.....

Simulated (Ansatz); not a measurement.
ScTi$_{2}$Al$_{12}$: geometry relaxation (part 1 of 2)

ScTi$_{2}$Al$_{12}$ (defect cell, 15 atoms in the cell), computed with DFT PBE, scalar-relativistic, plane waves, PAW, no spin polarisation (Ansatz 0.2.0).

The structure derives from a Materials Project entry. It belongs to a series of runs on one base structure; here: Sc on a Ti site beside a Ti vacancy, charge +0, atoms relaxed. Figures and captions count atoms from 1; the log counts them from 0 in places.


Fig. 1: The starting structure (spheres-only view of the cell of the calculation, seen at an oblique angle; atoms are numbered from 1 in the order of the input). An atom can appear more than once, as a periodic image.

.....

REQUIRED ACTION: Transcribe the listing above exactly, including every line.

ANSWER SPACE:
Simulated (Ansatz); not a measurement.
ScTi$_{2}$Al$_{12}$: geometry relaxation (part 1 of 2)

ScTi$_{2}$Al$_{12}$ (defect cell, 15 atoms in the cell), computed with DFT PBE, scalar-relativistic, plane waves, PAW, no spin polarisation (Ansatz 0.2.0).

The structure derives from a Materials Project entry. It belongs to a series of runs on one base structure; here: Sc on a Ti site beside a Ti vacancy, charge +0, atoms relaxed. Figures and captions count atoms from 1; the log counts them from 0 in places.


Fig. 1: The starting structure (spheres-only view of the cell of the calculation, seen at an oblique angle; atoms are numbered from 1 in the order of the input). An atom can appear more than once, as a periodic image.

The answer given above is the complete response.